════
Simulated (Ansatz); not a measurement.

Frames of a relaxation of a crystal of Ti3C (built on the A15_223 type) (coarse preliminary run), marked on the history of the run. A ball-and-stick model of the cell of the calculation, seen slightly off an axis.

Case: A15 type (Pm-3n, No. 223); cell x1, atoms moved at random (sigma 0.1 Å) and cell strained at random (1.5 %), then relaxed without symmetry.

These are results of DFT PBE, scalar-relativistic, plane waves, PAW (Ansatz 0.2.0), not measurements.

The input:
════

Required action:
The required answer is the exact run of lines above starting at the line with "Case: A15 type" and ending at the line with "These are results", with both ends present.

Answer space:
Case: A15 type (Pm-3n, No. 223); cell x1, atoms moved at random (sigma 0.1 Å) and cell strained at random (1.5 %), then relaxed without symmetry.

These are results of DFT PBE, scalar-relativistic, plane waves, PAW (Ansatz 0.2.0), not measurements.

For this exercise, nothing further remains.